■ Work task: Reproduce verbatim the lines of the material below, starting at the line with "# C 1s spectrum of trimethylamine" and ending at the line with "The C K edge", both inclusive; skip the rest.

■ Information given:
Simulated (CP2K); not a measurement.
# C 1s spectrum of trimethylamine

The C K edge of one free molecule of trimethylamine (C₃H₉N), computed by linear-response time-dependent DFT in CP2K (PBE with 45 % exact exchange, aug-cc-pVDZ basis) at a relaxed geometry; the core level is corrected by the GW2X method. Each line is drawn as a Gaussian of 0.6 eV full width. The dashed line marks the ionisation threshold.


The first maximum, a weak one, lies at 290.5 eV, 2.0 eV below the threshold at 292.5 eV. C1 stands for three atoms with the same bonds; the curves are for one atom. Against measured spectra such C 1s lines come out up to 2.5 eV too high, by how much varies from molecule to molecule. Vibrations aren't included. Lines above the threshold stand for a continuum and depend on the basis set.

■ Exercise output:
# C 1s spectrum of trimethylamine

The C K edge of one free molecule of trimethylamine (C₃H₉N), computed by linear-response time-dependent DFT in CP2K (PBE with 45 % exact exchange, aug-cc-pVDZ basis) at a relaxed geometry; the core level is corrected by the GW2X method. Each line is drawn as a Gaussian of 0.6 eV full width. The dashed line marks the ionisation threshold.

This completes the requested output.